■ Dataset records
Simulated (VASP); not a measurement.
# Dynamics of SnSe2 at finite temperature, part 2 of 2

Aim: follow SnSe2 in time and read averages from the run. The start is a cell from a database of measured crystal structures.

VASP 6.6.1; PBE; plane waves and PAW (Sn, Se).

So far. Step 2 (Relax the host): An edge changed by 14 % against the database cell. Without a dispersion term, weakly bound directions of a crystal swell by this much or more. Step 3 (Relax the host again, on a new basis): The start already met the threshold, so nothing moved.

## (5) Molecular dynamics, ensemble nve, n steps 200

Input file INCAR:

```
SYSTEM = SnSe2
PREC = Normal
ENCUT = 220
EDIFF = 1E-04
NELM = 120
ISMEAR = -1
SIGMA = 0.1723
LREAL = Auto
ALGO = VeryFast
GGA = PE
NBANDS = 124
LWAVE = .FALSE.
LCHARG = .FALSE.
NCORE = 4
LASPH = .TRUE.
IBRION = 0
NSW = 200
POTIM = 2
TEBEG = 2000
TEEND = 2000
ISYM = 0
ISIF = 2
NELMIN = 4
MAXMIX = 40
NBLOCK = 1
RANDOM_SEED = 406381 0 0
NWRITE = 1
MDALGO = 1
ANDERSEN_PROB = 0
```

■ Work item
Whatever appears in the listing above, write it down again exactly.

■ Response box
Simulated (VASP); not a measurement.
# Dynamics of SnSe2 at finite temperature, part 2 of 2

Aim: follow SnSe2 in time and read averages from the run. The start is a cell from a database of measured crystal structures.

VASP 6.6.1; PBE; plane waves and PAW (Sn, Se).

So far. Step 2 (Relax the host): An edge changed by 14 % against the database cell. Without a dispersion term, weakly bound directions of a crystal swell by this much or more. Step 3 (Relax the host again, on a new basis): The start already met the threshold, so nothing moved.

## (5) Molecular dynamics, ensemble nve, n steps 200

Input file INCAR:

```
SYSTEM = SnSe2
PREC = Normal
ENCUT = 220
EDIFF = 1E-04
NELM = 120
ISMEAR = -1
SIGMA = 0.1723
LREAL = Auto
ALGO = VeryFast
GGA = PE
NBANDS = 124
LWAVE = .FALSE.
LCHARG = .FALSE.
NCORE = 4
LASPH = .TRUE.
IBRION = 0
NSW = 200
POTIM = 2
TEBEG = 2000
TEEND = 2000
ISYM = 0
ISIF = 2
NELMIN = 4
MAXMIX = 40
NBLOCK = 1
RANDOM_SEED = 406381 0 0
NWRITE = 1
MDALGO = 1
ANDERSEN_PROB = 0
```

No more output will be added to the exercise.